● ● ●
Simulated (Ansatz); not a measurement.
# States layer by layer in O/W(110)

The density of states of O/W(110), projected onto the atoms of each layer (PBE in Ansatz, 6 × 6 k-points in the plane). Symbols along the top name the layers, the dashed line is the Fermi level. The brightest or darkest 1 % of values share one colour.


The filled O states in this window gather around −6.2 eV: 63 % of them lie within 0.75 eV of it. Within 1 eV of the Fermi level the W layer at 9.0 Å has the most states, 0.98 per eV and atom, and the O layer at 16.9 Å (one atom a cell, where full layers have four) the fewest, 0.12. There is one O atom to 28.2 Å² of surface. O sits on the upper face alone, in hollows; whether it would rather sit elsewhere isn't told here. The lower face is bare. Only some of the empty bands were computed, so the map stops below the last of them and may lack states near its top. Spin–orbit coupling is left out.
● ● ●

[WORK ORDER]:
Restate the listing exactly, starting at its first line and ending at the line where "The density of" occurs; include both and no other lines.

[EXERCISE SOLUTION]:
Simulated (Ansatz); not a measurement.
# States layer by layer in O/W(110)

The density of states of O/W(110), projected onto the atoms of each layer (PBE in Ansatz, 6 × 6 k-points in the plane). Symbols along the top name the layers, the dashed line is the Fermi level. The brightest or darkest 1 % of values share one colour.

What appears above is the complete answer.